With the first line below as the start and the line containing "Ansatz warns that" as the end, copy every line between them exactly, ends included.

---------- Supplied records
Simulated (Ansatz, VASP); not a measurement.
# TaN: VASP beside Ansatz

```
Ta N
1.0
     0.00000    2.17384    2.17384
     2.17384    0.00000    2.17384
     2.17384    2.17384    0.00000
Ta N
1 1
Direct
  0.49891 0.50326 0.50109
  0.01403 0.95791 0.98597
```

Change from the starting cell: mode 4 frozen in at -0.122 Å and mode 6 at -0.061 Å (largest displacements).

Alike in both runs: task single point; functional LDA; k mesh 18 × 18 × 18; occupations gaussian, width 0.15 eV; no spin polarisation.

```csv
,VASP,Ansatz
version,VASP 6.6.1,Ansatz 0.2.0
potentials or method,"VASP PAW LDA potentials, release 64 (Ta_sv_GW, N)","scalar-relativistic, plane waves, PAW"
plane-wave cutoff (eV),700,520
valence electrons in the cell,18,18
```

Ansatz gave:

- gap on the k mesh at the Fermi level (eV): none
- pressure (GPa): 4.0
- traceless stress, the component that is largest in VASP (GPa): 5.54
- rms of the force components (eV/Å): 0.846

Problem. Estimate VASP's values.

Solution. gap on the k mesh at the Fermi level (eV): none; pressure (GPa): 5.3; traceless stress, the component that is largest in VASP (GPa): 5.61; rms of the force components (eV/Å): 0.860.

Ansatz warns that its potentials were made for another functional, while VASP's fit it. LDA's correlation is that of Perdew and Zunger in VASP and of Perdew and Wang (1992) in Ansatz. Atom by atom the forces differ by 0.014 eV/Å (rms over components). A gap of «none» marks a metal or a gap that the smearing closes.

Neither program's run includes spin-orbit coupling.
--------------------

## Task output
Simulated (Ansatz, VASP); not a measurement.
# TaN: VASP beside Ansatz

```
Ta N
1.0
     0.00000    2.17384    2.17384
     2.17384    0.00000    2.17384
     2.17384    2.17384    0.00000
Ta N
1 1
Direct
  0.49891 0.50326 0.50109
  0.01403 0.95791 0.98597
```

Change from the starting cell: mode 4 frozen in at -0.122 Å and mode 6 at -0.061 Å (largest displacements).

Alike in both runs: task single point; functional LDA; k mesh 18 × 18 × 18; occupations gaussian, width 0.15 eV; no spin polarisation.

```csv
,VASP,Ansatz
version,VASP 6.6.1,Ansatz 0.2.0
potentials or method,"VASP PAW LDA potentials, release 64 (Ta_sv_GW, N)","scalar-relativistic, plane waves, PAW"
plane-wave cutoff (eV),700,520
valence electrons in the cell,18,18
```

Ansatz gave:

- gap on the k mesh at the Fermi level (eV): none
- pressure (GPa): 4.0
- traceless stress, the component that is largest in VASP (GPa): 5.54
- rms of the force components (eV/Å): 0.846

Problem. Estimate VASP's values.

Solution. gap on the k mesh at the Fermi level (eV): none; pressure (GPa): 5.3; traceless stress, the component that is largest in VASP (GPa): 5.61; rms of the force components (eV/Å): 0.860.

Ansatz warns that its potentials were made for another functional, while VASP's fit it. LDA's correlation is that of Perdew and Zunger in VASP and of Perdew and Wang (1992) in Ansatz. Atom by atom the forces differ by 0.014 eV/Å (rms over components). A gap of «none» marks a metal or a gap that the smearing closes.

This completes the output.